**ACTIVITY**
Please give back, word for word, each line from the start of the entries through the one in which "Program: Ansatz 0.2.0" is found.

**PROVIDED RECORDS**
[Start of section]

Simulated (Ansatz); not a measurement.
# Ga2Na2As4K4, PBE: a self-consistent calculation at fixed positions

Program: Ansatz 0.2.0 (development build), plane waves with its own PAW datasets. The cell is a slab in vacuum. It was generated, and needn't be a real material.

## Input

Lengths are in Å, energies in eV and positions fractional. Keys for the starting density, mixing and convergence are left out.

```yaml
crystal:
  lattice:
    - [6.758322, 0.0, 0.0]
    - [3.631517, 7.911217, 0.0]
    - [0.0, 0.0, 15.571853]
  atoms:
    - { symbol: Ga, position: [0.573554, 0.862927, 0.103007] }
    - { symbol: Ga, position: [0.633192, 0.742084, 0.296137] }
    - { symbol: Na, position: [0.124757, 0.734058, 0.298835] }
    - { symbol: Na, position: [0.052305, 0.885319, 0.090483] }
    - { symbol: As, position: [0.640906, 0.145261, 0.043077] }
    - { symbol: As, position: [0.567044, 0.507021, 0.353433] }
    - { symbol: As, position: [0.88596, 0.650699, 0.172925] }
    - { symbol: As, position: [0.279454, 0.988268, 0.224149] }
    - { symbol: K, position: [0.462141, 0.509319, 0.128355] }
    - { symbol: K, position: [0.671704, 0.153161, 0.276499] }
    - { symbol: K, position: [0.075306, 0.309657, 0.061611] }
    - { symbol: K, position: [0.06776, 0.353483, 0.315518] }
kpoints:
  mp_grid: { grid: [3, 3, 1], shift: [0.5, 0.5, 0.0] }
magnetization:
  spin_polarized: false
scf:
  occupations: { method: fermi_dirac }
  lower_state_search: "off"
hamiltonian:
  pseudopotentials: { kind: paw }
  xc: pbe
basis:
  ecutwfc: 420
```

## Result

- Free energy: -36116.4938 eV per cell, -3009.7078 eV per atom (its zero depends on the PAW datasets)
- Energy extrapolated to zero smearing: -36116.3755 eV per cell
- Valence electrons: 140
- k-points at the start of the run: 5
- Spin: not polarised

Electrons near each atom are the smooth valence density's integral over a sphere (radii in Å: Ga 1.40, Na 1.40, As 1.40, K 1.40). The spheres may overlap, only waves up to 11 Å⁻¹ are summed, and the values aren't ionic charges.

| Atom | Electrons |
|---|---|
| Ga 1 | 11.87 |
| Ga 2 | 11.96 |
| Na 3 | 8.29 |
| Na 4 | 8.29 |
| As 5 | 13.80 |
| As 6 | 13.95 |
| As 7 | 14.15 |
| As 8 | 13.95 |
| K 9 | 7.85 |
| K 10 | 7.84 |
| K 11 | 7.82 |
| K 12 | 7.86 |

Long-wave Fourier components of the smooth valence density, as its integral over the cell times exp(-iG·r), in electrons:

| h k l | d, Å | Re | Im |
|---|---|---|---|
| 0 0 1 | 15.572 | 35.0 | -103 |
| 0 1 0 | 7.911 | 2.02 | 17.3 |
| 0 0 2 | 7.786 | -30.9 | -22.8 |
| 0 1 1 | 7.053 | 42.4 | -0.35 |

[End of section]

**WRITTEN REPLY**
Simulated (Ansatz); not a measurement.
# Ga2Na2As4K4, PBE: a self-consistent calculation at fixed positions

Program: Ansatz 0.2.0 (development build), plane waves with its own PAW datasets. The cell is a slab in vacuum. It was generated, and needn't be a real material.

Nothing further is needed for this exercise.